## Task item
Please set down each line of the material exactly.

## Data under study
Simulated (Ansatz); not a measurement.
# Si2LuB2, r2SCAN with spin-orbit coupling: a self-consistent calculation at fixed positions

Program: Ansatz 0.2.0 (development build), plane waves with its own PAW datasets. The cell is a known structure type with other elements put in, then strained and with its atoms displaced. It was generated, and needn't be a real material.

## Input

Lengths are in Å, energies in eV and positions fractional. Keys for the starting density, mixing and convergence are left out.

## Task solution
Simulated (Ansatz); not a measurement.
# Si2LuB2, r2SCAN with spin-orbit coupling: a self-consistent calculation at fixed positions

Program: Ansatz 0.2.0 (development build), plane waves with its own PAW datasets. The cell is a known structure type with other elements put in, then strained and with its atoms displaced. It was generated, and needn't be a real material.

## Input

Lengths are in Å, energies in eV and positions fractional. Keys for the starting density, mixing and convergence are left out.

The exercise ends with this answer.